= Beginning of Section =
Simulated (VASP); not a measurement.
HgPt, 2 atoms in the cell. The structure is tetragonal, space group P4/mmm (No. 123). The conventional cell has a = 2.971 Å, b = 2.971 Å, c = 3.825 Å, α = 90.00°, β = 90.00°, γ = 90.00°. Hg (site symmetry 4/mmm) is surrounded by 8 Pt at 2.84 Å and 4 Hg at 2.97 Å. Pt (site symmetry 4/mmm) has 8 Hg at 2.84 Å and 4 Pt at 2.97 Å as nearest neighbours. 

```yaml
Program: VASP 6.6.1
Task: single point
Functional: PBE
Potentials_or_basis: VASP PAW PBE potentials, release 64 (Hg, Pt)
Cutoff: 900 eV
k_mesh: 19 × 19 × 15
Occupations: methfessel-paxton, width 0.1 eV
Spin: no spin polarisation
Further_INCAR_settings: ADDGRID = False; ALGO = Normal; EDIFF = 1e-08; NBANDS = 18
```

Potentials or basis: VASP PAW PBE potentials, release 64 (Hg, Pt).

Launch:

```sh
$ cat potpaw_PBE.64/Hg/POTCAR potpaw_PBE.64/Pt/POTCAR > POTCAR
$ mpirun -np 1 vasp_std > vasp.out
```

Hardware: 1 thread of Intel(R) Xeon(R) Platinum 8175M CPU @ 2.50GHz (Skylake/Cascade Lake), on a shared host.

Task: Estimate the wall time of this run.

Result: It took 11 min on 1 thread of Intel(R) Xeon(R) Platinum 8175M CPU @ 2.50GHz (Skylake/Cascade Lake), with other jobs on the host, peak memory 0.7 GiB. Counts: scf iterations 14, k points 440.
= End of Section =

Work order
All lines from the records above should be copied exactly.

Written answer
Simulated (VASP); not a measurement.
HgPt, 2 atoms in the cell. The structure is tetragonal, space group P4/mmm (No. 123). The conventional cell has a = 2.971 Å, b = 2.971 Å, c = 3.825 Å, α = 90.00°, β = 90.00°, γ = 90.00°. Hg (site symmetry 4/mmm) is surrounded by 8 Pt at 2.84 Å and 4 Hg at 2.97 Å. Pt (site symmetry 4/mmm) has 8 Hg at 2.84 Å and 4 Pt at 2.97 Å as nearest neighbours. 

```yaml
Program: VASP 6.6.1
Task: single point
Functional: PBE
Potentials_or_basis: VASP PAW PBE potentials, release 64 (Hg, Pt)
Cutoff: 900 eV
k_mesh: 19 × 19 × 15
Occupations: methfessel-paxton, width 0.1 eV
Spin: no spin polarisation
Further_INCAR_settings: ADDGRID = False; ALGO = Normal; EDIFF = 1e-08; NBANDS = 18
```

Potentials or basis: VASP PAW PBE potentials, release 64 (Hg, Pt).

Launch:

```sh
$ cat potpaw_PBE.64/Hg/POTCAR potpaw_PBE.64/Pt/POTCAR > POTCAR
$ mpirun -np 1 vasp_std > vasp.out
```

Hardware: 1 thread of Intel(R) Xeon(R) Platinum 8175M CPU @ 2.50GHz (Skylake/Cascade Lake), on a shared host.

Task: Estimate the wall time of this run.

Result: It took 11 min on 1 thread of Intel(R) Xeon(R) Platinum 8175M CPU @ 2.50GHz (Skylake/Cascade Lake), with other jobs on the host, peak memory 0.7 GiB. Counts: scf iterations 14, k points 440.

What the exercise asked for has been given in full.